_STUDY MATERIAL:_
────────────────────────────────────────
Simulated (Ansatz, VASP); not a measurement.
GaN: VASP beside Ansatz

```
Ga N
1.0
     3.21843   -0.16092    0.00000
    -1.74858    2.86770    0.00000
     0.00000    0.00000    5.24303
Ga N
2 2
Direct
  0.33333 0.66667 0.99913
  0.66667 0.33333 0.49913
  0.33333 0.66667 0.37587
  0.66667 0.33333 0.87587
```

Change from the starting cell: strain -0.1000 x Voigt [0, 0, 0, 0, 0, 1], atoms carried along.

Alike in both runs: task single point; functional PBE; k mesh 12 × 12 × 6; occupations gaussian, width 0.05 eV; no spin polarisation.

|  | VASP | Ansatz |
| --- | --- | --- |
────────────────────────────────────────

_WORK ITEM:_ Give every line of the material again, exactly.

_TASK ANSWER:_
Simulated (Ansatz, VASP); not a measurement.
GaN: VASP beside Ansatz

```
Ga N
1.0
     3.21843   -0.16092    0.00000
    -1.74858    2.86770    0.00000
     0.00000    0.00000    5.24303
Ga N
2 2
Direct
  0.33333 0.66667 0.99913
  0.66667 0.33333 0.49913
  0.33333 0.66667 0.37587
  0.66667 0.33333 0.87587
```

Change from the starting cell: strain -0.1000 x Voigt [0, 0, 0, 0, 0, 1], atoms carried along.

Alike in both runs: task single point; functional PBE; k mesh 12 × 12 × 6; occupations gaussian, width 0.05 eV; no spin polarisation.

|  | VASP | Ansatz |
| --- | --- | --- |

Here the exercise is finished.